DATA RECORDS:
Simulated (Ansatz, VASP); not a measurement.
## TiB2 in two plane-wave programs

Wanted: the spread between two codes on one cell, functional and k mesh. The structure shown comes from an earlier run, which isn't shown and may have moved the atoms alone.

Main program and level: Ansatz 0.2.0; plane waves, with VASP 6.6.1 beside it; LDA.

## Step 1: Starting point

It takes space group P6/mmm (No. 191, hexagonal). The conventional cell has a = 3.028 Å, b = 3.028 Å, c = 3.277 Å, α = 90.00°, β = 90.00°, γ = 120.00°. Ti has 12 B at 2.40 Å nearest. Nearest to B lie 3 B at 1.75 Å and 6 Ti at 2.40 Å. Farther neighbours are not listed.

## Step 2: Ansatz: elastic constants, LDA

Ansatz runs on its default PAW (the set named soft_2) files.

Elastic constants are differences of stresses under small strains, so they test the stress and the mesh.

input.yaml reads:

REQUIREMENT:
The reply should hold only the lines from the beginning of the listing to the line with "Elastic constants are", both ends included, unchanged.

EXERCISE OUTPUT:
Simulated (Ansatz, VASP); not a measurement.
## TiB2 in two plane-wave programs

Wanted: the spread between two codes on one cell, functional and k mesh. The structure shown comes from an earlier run, which isn't shown and may have moved the atoms alone.

Main program and level: Ansatz 0.2.0; plane waves, with VASP 6.6.1 beside it; LDA.

## Step 1: Starting point

It takes space group P6/mmm (No. 191, hexagonal). The conventional cell has a = 3.028 Å, b = 3.028 Å, c = 3.277 Å, α = 90.00°, β = 90.00°, γ = 120.00°. Ti has 12 B at 2.40 Å nearest. Nearest to B lie 3 B at 1.75 Å and 6 Ti at 2.40 Å. Farther neighbours are not listed.

## Step 2: Ansatz: elastic constants, LDA

Ansatz runs on its default PAW (the set named soft_2) files.

Elastic constants are differences of stresses under small strains, so they test the stress and the mesh.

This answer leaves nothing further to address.